◆ Exercise
Print the lines of the data, starting with the first, up to and including the line where "Level: CAM-B3LYP/pcJ-1 indirect" appears.

[[ Data supplied, beginning ]]
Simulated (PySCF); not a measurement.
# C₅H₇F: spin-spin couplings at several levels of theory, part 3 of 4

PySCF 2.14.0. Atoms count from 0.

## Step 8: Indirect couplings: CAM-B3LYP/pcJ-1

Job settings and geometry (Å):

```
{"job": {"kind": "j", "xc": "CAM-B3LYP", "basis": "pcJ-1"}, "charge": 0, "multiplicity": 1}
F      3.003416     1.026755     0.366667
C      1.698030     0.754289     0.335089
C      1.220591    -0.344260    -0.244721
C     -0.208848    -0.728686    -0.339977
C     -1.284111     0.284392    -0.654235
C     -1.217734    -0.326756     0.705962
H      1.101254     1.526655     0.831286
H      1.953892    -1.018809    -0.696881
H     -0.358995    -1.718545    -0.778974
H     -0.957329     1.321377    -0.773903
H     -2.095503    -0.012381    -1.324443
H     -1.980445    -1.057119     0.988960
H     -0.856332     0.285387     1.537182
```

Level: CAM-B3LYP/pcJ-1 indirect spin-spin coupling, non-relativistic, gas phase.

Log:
[[ Data supplied, end ]]

◆ Exercise answer
Simulated (PySCF); not a measurement.
# C₅H₇F: spin-spin couplings at several levels of theory, part 3 of 4

PySCF 2.14.0. Atoms count from 0.

## Step 8: Indirect couplings: CAM-B3LYP/pcJ-1

Job settings and geometry (Å):

```
{"job": {"kind": "j", "xc": "CAM-B3LYP", "basis": "pcJ-1"}, "charge": 0, "multiplicity": 1}
F      3.003416     1.026755     0.366667
C      1.698030     0.754289     0.335089
C      1.220591    -0.344260    -0.244721
C     -0.208848    -0.728686    -0.339977
C     -1.284111     0.284392    -0.654235
C     -1.217734    -0.326756     0.705962
H      1.101254     1.526655     0.831286
H      1.953892    -1.018809    -0.696881
H     -0.358995    -1.718545    -0.778974
H     -0.957329     1.321377    -0.773903
H     -2.095503    -0.012381    -1.324443
H     -1.980445    -1.057119     0.988960
H     -0.856332     0.285387     1.537182
```

Level: CAM-B3LYP/pcJ-1 indirect spin-spin coupling, non-relativistic, gas phase.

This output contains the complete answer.